RECORDS PROVIDED Block Start
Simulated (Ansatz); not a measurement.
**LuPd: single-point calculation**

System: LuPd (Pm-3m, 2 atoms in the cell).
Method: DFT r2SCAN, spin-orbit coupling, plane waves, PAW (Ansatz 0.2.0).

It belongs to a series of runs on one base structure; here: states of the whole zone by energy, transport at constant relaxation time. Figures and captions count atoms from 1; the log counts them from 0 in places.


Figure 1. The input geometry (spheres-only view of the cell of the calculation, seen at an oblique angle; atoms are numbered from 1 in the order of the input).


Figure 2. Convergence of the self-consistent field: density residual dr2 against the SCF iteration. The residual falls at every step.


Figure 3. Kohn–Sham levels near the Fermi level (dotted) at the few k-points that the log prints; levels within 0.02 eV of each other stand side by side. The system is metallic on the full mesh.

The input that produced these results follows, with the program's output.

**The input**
RECORDS PROVIDED Block End

▶ [BRIEF]
Would you set down the full listing exactly as it reads?

▶ [EXERCISE SOLUTION]
Simulated (Ansatz); not a measurement.
**LuPd: single-point calculation**

System: LuPd (Pm-3m, 2 atoms in the cell).
Method: DFT r2SCAN, spin-orbit coupling, plane waves, PAW (Ansatz 0.2.0).

It belongs to a series of runs on one base structure; here: states of the whole zone by energy, transport at constant relaxation time. Figures and captions count atoms from 1; the log counts them from 0 in places.


Figure 1. The input geometry (spheres-only view of the cell of the calculation, seen at an oblique angle; atoms are numbered from 1 in the order of the input).


Figure 2. Convergence of the self-consistent field: density residual dr2 against the SCF iteration. The residual falls at every step.


Figure 3. Kohn–Sham levels near the Fermi level (dotted) at the few k-points that the log prints; levels within 0.02 eV of each other stand side by side. The system is metallic on the full mesh.

The input that produced these results follows, with the program's output.

**The input**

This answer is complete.